_ _ _ _ _ _ _
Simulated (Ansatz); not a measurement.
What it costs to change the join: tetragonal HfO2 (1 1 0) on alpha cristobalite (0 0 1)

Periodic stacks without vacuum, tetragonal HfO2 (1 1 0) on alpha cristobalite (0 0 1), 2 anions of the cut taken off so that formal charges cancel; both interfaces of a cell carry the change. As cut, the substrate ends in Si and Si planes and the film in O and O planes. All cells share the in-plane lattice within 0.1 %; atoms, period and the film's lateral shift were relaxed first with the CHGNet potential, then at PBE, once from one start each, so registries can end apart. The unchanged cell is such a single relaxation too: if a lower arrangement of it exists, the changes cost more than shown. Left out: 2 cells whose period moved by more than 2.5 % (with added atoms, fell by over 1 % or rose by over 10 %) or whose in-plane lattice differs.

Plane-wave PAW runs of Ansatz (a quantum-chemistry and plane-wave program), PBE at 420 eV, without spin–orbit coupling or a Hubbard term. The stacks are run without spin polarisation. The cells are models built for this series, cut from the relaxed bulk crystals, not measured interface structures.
_ _ _ _ _ _ _

Your answer should be the lines above from the one containing "What it costs" through the one containing "Periodic stacks without", copied exactly and with both ends kept.

What it costs to change the join: tetragonal HfO2 (1 1 0) on alpha cristobalite (0 0 1)

Periodic stacks without vacuum, tetragonal HfO2 (1 1 0) on alpha cristobalite (0 0 1), 2 anions of the cut taken off so that formal charges cancel; both interfaces of a cell carry the change. As cut, the substrate ends in Si and Si planes and the film in O and O planes. All cells share the in-plane lattice within 0.1 %; atoms, period and the film's lateral shift were relaxed first with the CHGNet potential, then at PBE, once from one start each, so registries can end apart. The unchanged cell is such a single relaxation too: if a lower arrangement of it exists, the changes cost more than shown. Left out: 2 cells whose period moved by more than 2.5 % (with added atoms, fell by over 1 % or rose by over 10 %) or whose in-plane lattice differs.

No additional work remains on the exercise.